[[ Extracted material, beginning ]]

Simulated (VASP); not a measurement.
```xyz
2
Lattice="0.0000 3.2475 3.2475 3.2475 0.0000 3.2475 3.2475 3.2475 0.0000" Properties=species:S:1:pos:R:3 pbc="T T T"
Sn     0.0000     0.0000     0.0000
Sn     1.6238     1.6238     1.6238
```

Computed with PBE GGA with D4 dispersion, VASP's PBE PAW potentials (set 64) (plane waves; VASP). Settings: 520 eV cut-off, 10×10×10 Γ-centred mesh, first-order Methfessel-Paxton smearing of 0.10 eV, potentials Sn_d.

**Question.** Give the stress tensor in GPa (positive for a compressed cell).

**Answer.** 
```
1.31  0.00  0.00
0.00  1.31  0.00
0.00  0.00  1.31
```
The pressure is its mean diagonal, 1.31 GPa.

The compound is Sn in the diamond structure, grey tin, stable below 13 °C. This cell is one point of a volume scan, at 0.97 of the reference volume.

[[ Extracted material, end ]]

Repeat the data in full. Nothing may be dropped or altered.

Response:
Simulated (VASP); not a measurement.
```xyz
2
Lattice="0.0000 3.2475 3.2475 3.2475 0.0000 3.2475 3.2475 3.2475 0.0000" Properties=species:S:1:pos:R:3 pbc="T T T"
Sn     0.0000     0.0000     0.0000
Sn     1.6238     1.6238     1.6238
```

Computed with PBE GGA with D4 dispersion, VASP's PBE PAW potentials (set 64) (plane waves; VASP). Settings: 520 eV cut-off, 10×10×10 Γ-centred mesh, first-order Methfessel-Paxton smearing of 0.10 eV, potentials Sn_d.

**Question.** Give the stress tensor in GPa (positive for a compressed cell).

**Answer.** 
```
1.31  0.00  0.00
0.00  1.31  0.00
0.00  0.00  1.31
```
The pressure is its mean diagonal, 1.31 GPa.

The compound is Sn in the diamond structure, grey tin, stable below 13 °C. This cell is one point of a volume scan, at 0.97 of the reference volume.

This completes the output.